[INPUT DATA]
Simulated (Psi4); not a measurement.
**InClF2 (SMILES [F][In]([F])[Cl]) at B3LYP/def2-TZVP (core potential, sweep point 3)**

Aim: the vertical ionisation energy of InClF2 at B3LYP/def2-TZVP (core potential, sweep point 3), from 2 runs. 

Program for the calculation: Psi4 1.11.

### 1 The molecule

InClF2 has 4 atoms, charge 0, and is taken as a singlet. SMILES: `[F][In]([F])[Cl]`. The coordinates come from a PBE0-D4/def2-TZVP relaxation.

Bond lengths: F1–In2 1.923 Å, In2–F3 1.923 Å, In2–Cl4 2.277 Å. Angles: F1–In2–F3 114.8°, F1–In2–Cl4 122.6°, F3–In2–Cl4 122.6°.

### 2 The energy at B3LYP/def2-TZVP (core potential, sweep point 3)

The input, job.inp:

[REQUIRED ACTION] Nothing in the material should be left out; output it exactly.

[YOUR RESPONSE]
Simulated (Psi4); not a measurement.
**InClF2 (SMILES [F][In]([F])[Cl]) at B3LYP/def2-TZVP (core potential, sweep point 3)**

Aim: the vertical ionisation energy of InClF2 at B3LYP/def2-TZVP (core potential, sweep point 3), from 2 runs. 

Program for the calculation: Psi4 1.11.

### 1 The molecule

InClF2 has 4 atoms, charge 0, and is taken as a singlet. SMILES: `[F][In]([F])[Cl]`. The coordinates come from a PBE0-D4/def2-TZVP relaxation.

Bond lengths: F1–In2 1.923 Å, In2–F3 1.923 Å, In2–Cl4 2.277 Å. Angles: F1–In2–F3 114.8°, F1–In2–Cl4 122.6°, F3–In2–Cl4 122.6°.

### 2 The energy at B3LYP/def2-TZVP (core potential, sweep point 3)

The input, job.inp:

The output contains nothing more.